+++
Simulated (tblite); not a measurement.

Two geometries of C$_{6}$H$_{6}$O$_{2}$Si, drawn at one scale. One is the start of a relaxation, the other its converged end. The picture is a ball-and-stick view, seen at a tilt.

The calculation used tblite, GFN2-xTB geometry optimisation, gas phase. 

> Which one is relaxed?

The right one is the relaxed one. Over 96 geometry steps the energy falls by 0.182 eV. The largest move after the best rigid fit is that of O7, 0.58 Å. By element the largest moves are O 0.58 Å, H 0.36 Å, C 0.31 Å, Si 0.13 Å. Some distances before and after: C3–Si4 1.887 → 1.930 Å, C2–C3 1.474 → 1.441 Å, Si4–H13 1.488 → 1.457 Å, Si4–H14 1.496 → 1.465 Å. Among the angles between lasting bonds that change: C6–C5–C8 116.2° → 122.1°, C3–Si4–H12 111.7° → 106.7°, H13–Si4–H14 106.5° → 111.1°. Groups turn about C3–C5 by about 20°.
+++

● **Exercise**
Leave out every line above except those from the line with "The calculation used" up to and including the line with "one is relaxed?", and copy those exactly.

● **Answer section**
The calculation used tblite, GFN2-xTB geometry optimisation, gas phase. 

> Which one is relaxed?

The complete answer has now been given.